■ Requirement ■
Word for word, set down the entries below.

____________________
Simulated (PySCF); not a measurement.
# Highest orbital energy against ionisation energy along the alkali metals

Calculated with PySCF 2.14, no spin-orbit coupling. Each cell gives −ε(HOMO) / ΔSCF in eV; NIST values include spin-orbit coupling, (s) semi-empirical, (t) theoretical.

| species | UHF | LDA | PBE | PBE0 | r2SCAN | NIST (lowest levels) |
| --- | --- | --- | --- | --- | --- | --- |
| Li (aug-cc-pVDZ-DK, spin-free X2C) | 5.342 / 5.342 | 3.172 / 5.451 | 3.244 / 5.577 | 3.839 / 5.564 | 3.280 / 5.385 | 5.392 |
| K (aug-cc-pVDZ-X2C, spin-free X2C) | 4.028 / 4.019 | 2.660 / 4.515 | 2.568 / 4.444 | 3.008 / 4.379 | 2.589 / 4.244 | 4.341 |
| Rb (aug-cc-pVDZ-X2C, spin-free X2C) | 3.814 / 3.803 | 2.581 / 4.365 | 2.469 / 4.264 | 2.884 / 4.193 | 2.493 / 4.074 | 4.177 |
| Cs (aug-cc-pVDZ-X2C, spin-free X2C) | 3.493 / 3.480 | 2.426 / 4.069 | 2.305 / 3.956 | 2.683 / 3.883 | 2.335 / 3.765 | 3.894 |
____________________

■ Task output ■
Simulated (PySCF); not a measurement.
# Highest orbital energy against ionisation energy along the alkali metals

Calculated with PySCF 2.14, no spin-orbit coupling. Each cell gives −ε(HOMO) / ΔSCF in eV; NIST values include spin-orbit coupling, (s) semi-empirical, (t) theoretical.

| species | UHF | LDA | PBE | PBE0 | r2SCAN | NIST (lowest levels) |
| --- | --- | --- | --- | --- | --- | --- |
| Li (aug-cc-pVDZ-DK, spin-free X2C) | 5.342 / 5.342 | 3.172 / 5.451 | 3.244 / 5.577 | 3.839 / 5.564 | 3.280 / 5.385 | 5.392 |
| K (aug-cc-pVDZ-X2C, spin-free X2C) | 4.028 / 4.019 | 2.660 / 4.515 | 2.568 / 4.444 | 3.008 / 4.379 | 2.589 / 4.244 | 4.341 |
| Rb (aug-cc-pVDZ-X2C, spin-free X2C) | 3.814 / 3.803 | 2.581 / 4.365 | 2.469 / 4.264 | 2.884 / 4.193 | 2.493 / 4.074 | 4.177 |
| Cs (aug-cc-pVDZ-X2C, spin-free X2C) | 3.493 / 3.480 | 2.426 / 4.069 | 2.305 / 3.956 | 2.683 / 3.883 | 2.335 / 3.765 | 3.894 |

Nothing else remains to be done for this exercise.